++++ DATA SHOWN

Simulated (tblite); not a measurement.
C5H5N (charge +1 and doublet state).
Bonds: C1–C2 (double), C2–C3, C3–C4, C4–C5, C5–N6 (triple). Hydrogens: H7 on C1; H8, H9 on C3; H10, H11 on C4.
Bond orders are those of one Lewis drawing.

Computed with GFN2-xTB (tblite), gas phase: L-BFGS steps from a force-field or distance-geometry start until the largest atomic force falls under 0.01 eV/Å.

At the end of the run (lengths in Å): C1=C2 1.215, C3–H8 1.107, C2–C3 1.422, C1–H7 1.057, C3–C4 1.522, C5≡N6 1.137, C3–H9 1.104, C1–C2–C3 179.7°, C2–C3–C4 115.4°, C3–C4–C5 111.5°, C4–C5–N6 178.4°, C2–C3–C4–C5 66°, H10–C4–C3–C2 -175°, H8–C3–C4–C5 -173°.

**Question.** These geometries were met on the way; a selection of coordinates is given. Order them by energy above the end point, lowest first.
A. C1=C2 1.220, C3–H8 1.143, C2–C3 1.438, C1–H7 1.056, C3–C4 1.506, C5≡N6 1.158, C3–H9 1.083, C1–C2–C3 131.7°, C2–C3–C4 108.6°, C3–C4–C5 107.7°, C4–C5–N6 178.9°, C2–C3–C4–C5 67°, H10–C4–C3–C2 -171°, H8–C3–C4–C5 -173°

++++++++

* WORK TASK
Print only the lines that run from the start of the listing to the line bearing "point, lowest first."; please keep the first line and that last one, exactly as they appear.

* RESPONSE
Simulated (tblite); not a measurement.
C5H5N (charge +1 and doublet state).
Bonds: C1–C2 (double), C2–C3, C3–C4, C4–C5, C5–N6 (triple). Hydrogens: H7 on C1; H8, H9 on C3; H10, H11 on C4.
Bond orders are those of one Lewis drawing.

Computed with GFN2-xTB (tblite), gas phase: L-BFGS steps from a force-field or distance-geometry start until the largest atomic force falls under 0.01 eV/Å.

At the end of the run (lengths in Å): C1=C2 1.215, C3–H8 1.107, C2–C3 1.422, C1–H7 1.057, C3–C4 1.522, C5≡N6 1.137, C3–H9 1.104, C1–C2–C3 179.7°, C2–C3–C4 115.4°, C3–C4–C5 111.5°, C4–C5–N6 178.4°, C2–C3–C4–C5 66°, H10–C4–C3–C2 -175°, H8–C3–C4–C5 -173°.

**Question.** These geometries were met on the way; a selection of coordinates is given. Order them by energy above the end point, lowest first.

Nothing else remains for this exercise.